DATA EXTRACT
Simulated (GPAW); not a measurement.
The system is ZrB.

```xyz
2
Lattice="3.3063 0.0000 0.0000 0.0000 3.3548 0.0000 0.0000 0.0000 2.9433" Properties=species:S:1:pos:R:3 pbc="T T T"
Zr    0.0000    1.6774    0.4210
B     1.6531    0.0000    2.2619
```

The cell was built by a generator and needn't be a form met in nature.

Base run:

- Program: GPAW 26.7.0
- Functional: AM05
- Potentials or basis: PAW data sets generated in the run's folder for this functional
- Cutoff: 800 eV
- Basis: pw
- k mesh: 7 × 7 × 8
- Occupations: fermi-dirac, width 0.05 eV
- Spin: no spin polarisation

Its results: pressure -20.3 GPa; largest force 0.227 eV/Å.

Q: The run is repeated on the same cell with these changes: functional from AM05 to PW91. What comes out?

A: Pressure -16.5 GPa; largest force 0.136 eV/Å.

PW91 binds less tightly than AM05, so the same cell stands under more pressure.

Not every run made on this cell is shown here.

ASSIGNED TASK
Your task is to copy every record exactly.

ANSWER SPACE
Simulated (GPAW); not a measurement.
The system is ZrB.

```xyz
2
Lattice="3.3063 0.0000 0.0000 0.0000 3.3548 0.0000 0.0000 0.0000 2.9433" Properties=species:S:1:pos:R:3 pbc="T T T"
Zr    0.0000    1.6774    0.4210
B     1.6531    0.0000    2.2619
```

The cell was built by a generator and needn't be a form met in nature.

Base run:

- Program: GPAW 26.7.0
- Functional: AM05
- Potentials or basis: PAW data sets generated in the run's folder for this functional
- Cutoff: 800 eV
- Basis: pw
- k mesh: 7 × 7 × 8
- Occupations: fermi-dirac, width 0.05 eV
- Spin: no spin polarisation

Its results: pressure -20.3 GPa; largest force 0.227 eV/Å.

Q: The run is repeated on the same cell with these changes: functional from AM05 to PW91. What comes out?

A: Pressure -16.5 GPa; largest force 0.136 eV/Å.

PW91 binds less tightly than AM05, so the same cell stands under more pressure.

Not every run made on this cell is shown here.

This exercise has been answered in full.